__________

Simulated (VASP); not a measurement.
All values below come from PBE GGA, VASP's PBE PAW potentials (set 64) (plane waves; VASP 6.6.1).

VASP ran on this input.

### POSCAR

__________

== WORK INSTRUCTION ==
The complete material must be repeated exactly.

== RESPONSE AREA ==
Simulated (VASP); not a measurement.
All values below come from PBE GGA, VASP's PBE PAW potentials (set 64) (plane waves; VASP 6.6.1).

VASP ran on this input.

### POSCAR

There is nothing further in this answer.